→ **Task item**: Each record below is to be output with no change at all.

→ **Input data**:
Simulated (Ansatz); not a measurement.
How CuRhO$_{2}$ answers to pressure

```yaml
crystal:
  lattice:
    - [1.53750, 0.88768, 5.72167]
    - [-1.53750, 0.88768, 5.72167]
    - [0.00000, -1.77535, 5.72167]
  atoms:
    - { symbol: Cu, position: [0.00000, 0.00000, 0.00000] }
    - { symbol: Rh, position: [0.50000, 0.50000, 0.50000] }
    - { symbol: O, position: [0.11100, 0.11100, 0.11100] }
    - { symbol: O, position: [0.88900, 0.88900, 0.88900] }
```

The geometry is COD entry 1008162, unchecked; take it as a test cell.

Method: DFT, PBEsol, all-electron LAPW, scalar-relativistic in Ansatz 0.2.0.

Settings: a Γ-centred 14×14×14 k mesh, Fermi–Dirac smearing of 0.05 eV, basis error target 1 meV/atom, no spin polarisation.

→ **Answer area**:
Simulated (Ansatz); not a measurement.
How CuRhO$_{2}$ answers to pressure

```yaml
crystal:
  lattice:
    - [1.53750, 0.88768, 5.72167]
    - [-1.53750, 0.88768, 5.72167]
    - [0.00000, -1.77535, 5.72167]
  atoms:
    - { symbol: Cu, position: [0.00000, 0.00000, 0.00000] }
    - { symbol: Rh, position: [0.50000, 0.50000, 0.50000] }
    - { symbol: O, position: [0.11100, 0.11100, 0.11100] }
    - { symbol: O, position: [0.88900, 0.88900, 0.88900] }
```

The geometry is COD entry 1008162, unchecked; take it as a test cell.

Method: DFT, PBEsol, all-electron LAPW, scalar-relativistic in Ansatz 0.2.0.

Settings: a Γ-centred 14×14×14 k mesh, Fermi–Dirac smearing of 0.05 eV, basis error target 1 meV/atom, no spin polarisation.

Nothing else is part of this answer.